**Task item**
What is needed here is an exact transcription of all the entries.

☆ ☆ ☆

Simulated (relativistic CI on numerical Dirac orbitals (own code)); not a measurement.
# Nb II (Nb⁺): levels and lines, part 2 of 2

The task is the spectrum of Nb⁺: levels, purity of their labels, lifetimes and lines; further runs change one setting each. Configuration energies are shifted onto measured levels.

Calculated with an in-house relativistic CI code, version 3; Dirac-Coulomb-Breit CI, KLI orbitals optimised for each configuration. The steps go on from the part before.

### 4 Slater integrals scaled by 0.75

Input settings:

☆ ☆ ☆

**Exercise solution**
Simulated (relativistic CI on numerical Dirac orbitals (own code)); not a measurement.
# Nb II (Nb⁺): levels and lines, part 2 of 2

The task is the spectrum of Nb⁺: levels, purity of their labels, lifetimes and lines; further runs change one setting each. Configuration energies are shifted onto measured levels.

Calculated with an in-house relativistic CI code, version 3; Dirac-Coulomb-Breit CI, KLI orbitals optimised for each configuration. The steps go on from the part before.

### 4 Slater integrals scaled by 0.75

Input settings:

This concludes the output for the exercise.